Return only the lines running from the top of the entries to the line with "Space group P-3m1.", inclusive, exactly as written.

———

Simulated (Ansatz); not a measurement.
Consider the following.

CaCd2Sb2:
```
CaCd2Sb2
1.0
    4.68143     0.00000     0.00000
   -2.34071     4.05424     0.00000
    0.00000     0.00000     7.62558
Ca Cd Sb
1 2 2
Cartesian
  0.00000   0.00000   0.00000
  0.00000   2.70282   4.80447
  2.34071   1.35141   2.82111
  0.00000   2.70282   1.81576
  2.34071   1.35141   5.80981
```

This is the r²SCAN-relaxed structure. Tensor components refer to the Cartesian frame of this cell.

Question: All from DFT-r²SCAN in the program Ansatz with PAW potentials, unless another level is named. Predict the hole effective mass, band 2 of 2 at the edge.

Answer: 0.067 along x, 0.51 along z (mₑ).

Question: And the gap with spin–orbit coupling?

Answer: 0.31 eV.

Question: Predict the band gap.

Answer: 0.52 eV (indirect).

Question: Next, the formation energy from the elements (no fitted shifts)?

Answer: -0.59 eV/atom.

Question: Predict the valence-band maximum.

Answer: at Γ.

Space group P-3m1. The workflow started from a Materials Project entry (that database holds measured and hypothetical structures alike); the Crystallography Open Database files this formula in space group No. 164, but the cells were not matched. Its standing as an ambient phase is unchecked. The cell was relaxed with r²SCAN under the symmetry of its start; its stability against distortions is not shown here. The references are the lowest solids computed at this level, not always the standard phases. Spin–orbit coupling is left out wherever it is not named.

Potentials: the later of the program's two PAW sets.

———

■ **Exercise result**
Simulated (Ansatz); not a measurement.
Consider the following.

CaCd2Sb2:
```
CaCd2Sb2
1.0
    4.68143     0.00000     0.00000
   -2.34071     4.05424     0.00000
    0.00000     0.00000     7.62558
Ca Cd Sb
1 2 2
Cartesian
  0.00000   0.00000   0.00000
  0.00000   2.70282   4.80447
  2.34071   1.35141   2.82111
  0.00000   2.70282   1.81576
  2.34071   1.35141   5.80981
```

This is the r²SCAN-relaxed structure. Tensor components refer to the Cartesian frame of this cell.

Question: All from DFT-r²SCAN in the program Ansatz with PAW potentials, unless another level is named. Predict the hole effective mass, band 2 of 2 at the edge.

Answer: 0.067 along x, 0.51 along z (mₑ).

Question: And the gap with spin–orbit coupling?

Answer: 0.31 eV.

Question: Predict the band gap.

Answer: 0.52 eV (indirect).

Question: Next, the formation energy from the elements (no fitted shifts)?

Answer: -0.59 eV/atom.

Question: Predict the valence-band maximum.

Answer: at Γ.

Space group P-3m1. The workflow started from a Materials Project entry (that database holds measured and hypothetical structures alike); the Crystallography Open Database files this formula in space group No. 164, but the cells were not matched. Its standing as an ambient phase is unchecked. The cell was relaxed with r²SCAN under the symmetry of its start; its stability against distortions is not shown here. The references are the lowest solids computed at this level, not always the standard phases. Spin–orbit coupling is left out wherever it is not named.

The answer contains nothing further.